[Action item]
Copy out the listing beneath, missing nothing.

***

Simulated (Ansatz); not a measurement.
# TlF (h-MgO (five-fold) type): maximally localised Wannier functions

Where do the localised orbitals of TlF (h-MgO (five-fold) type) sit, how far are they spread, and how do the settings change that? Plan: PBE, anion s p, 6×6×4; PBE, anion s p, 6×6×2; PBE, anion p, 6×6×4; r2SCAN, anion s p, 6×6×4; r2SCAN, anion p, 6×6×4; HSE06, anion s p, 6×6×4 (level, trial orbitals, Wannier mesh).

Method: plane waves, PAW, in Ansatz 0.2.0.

***

[Task result]
Simulated (Ansatz); not a measurement.
# TlF (h-MgO (five-fold) type): maximally localised Wannier functions

Where do the localised orbitals of TlF (h-MgO (five-fold) type) sit, how far are they spread, and how do the settings change that? Plan: PBE, anion s p, 6×6×4; PBE, anion s p, 6×6×2; PBE, anion p, 6×6×4; r2SCAN, anion s p, 6×6×4; r2SCAN, anion p, 6×6×4; HSE06, anion s p, 6×6×4 (level, trial orbitals, Wannier mesh).

Method: plane waves, PAW, in Ansatz 0.2.0.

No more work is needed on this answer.